PROVIDED MATERIAL
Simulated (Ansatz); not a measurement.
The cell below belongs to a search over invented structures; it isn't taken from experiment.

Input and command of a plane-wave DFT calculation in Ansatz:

EXERCISE
The records shown above are to be retyped exactly, with none omitted.

EXERCISE ANSWER
Simulated (Ansatz); not a measurement.
The cell below belongs to a search over invented structures; it isn't taken from experiment.

Input and command of a plane-wave DFT calculation in Ansatz:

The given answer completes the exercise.